### Dataset content
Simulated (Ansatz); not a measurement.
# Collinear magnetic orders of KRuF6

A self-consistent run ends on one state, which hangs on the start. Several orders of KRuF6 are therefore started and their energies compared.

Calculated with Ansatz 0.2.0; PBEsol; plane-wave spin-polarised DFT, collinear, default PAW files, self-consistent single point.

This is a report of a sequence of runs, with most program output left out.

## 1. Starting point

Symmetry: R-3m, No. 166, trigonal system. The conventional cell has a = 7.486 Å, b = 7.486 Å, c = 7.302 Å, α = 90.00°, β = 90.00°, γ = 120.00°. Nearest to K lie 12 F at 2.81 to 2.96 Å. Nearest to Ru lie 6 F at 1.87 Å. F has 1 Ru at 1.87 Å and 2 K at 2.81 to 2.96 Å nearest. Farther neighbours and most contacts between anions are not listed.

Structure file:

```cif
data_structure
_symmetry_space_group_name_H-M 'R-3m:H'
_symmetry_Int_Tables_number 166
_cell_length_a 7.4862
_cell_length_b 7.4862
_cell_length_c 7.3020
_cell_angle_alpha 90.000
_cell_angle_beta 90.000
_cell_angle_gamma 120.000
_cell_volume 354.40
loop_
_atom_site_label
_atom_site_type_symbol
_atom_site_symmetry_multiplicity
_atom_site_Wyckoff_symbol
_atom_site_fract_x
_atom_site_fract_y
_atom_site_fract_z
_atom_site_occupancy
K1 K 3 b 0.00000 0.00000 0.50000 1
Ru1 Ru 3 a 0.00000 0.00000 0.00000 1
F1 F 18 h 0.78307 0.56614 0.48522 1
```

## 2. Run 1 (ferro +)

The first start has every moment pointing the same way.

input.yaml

### Requirement
Please set down the material above once more, word for word.

### Exercise output
Simulated (Ansatz); not a measurement.
# Collinear magnetic orders of KRuF6

A self-consistent run ends on one state, which hangs on the start. Several orders of KRuF6 are therefore started and their energies compared.

Calculated with Ansatz 0.2.0; PBEsol; plane-wave spin-polarised DFT, collinear, default PAW files, self-consistent single point.

This is a report of a sequence of runs, with most program output left out.

## 1. Starting point

Symmetry: R-3m, No. 166, trigonal system. The conventional cell has a = 7.486 Å, b = 7.486 Å, c = 7.302 Å, α = 90.00°, β = 90.00°, γ = 120.00°. Nearest to K lie 12 F at 2.81 to 2.96 Å. Nearest to Ru lie 6 F at 1.87 Å. F has 1 Ru at 1.87 Å and 2 K at 2.81 to 2.96 Å nearest. Farther neighbours and most contacts between anions are not listed.

Structure file:

```cif
data_structure
_symmetry_space_group_name_H-M 'R-3m:H'
_symmetry_Int_Tables_number 166
_cell_length_a 7.4862
_cell_length_b 7.4862
_cell_length_c 7.3020
_cell_angle_alpha 90.000
_cell_angle_beta 90.000
_cell_angle_gamma 120.000
_cell_volume 354.40
loop_
_atom_site_label
_atom_site_type_symbol
_atom_site_symmetry_multiplicity
_atom_site_Wyckoff_symbol
_atom_site_fract_x
_atom_site_fract_y
_atom_site_fract_z
_atom_site_occupancy
K1 K 3 b 0.00000 0.00000 0.50000 1
Ru1 Ru 3 a 0.00000 0.00000 0.00000 1
F1 F 18 h 0.78307 0.56614 0.48522 1
```

## 2. Run 1 (ferro +)

The first start has every moment pointing the same way.

input.yaml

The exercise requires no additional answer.